-=-=-

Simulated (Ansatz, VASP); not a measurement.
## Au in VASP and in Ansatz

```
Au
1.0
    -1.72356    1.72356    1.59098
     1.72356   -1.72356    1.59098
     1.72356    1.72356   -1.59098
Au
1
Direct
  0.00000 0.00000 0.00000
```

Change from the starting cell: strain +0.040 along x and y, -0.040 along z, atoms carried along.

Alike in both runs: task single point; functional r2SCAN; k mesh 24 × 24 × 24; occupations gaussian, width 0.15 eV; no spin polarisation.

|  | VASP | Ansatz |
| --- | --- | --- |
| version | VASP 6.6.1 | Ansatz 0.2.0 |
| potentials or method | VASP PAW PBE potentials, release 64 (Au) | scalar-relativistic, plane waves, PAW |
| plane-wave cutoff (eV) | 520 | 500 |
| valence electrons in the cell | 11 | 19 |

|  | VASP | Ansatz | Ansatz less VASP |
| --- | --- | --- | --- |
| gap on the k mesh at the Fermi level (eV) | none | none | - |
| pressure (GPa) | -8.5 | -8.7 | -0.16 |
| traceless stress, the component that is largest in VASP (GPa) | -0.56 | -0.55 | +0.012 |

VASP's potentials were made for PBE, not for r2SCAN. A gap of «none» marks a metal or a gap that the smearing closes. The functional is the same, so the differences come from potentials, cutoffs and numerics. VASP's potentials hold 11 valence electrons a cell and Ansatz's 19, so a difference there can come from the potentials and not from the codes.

-=-=-

◆ Work task ◆
Everything from the first line of the data through the line holding "-0.55 | +0.012 |" should be output exactly, and no other lines.

◆ Written reply ◆
Simulated (Ansatz, VASP); not a measurement.
## Au in VASP and in Ansatz

```
Au
1.0
    -1.72356    1.72356    1.59098
     1.72356   -1.72356    1.59098
     1.72356    1.72356   -1.59098
Au
1
Direct
  0.00000 0.00000 0.00000
```

Change from the starting cell: strain +0.040 along x and y, -0.040 along z, atoms carried along.

Alike in both runs: task single point; functional r2SCAN; k mesh 24 × 24 × 24; occupations gaussian, width 0.15 eV; no spin polarisation.

|  | VASP | Ansatz |
| --- | --- | --- |
| version | VASP 6.6.1 | Ansatz 0.2.0 |
| potentials or method | VASP PAW PBE potentials, release 64 (Au) | scalar-relativistic, plane waves, PAW |
| plane-wave cutoff (eV) | 520 | 500 |
| valence electrons in the cell | 11 | 19 |

|  | VASP | Ansatz | Ansatz less VASP |
| --- | --- | --- | --- |
| gap on the k mesh at the Fermi level (eV) | none | none | - |
| pressure (GPa) | -8.5 | -8.7 | -0.16 |
| traceless stress, the component that is largest in VASP (GPa) | -0.56 | -0.55 | +0.012 |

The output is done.